★ ★ ★

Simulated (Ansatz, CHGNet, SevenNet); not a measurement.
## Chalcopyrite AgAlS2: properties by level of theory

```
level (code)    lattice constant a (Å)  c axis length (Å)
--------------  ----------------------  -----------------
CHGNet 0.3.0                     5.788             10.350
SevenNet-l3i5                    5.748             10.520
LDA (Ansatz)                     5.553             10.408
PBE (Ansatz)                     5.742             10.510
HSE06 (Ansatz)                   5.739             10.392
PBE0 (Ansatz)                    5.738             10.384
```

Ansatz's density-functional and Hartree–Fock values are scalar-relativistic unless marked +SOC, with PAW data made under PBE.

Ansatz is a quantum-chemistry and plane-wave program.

★ ★ ★

What this exercise asks for is the data above, retyped exactly.

▶ Expected answer:
Simulated (Ansatz, CHGNet, SevenNet); not a measurement.
## Chalcopyrite AgAlS2: properties by level of theory

```
level (code)    lattice constant a (Å)  c axis length (Å)
--------------  ----------------------  -----------------
CHGNet 0.3.0                     5.788             10.350
SevenNet-l3i5                    5.748             10.520
LDA (Ansatz)                     5.553             10.408
PBE (Ansatz)                     5.742             10.510
HSE06 (Ansatz)                   5.739             10.392
PBE0 (Ansatz)                    5.738             10.384
```

Ansatz's density-functional and Hartree–Fock values are scalar-relativistic unless marked +SOC, with PAW data made under PBE.

Ansatz is a quantum-chemistry and plane-wave program.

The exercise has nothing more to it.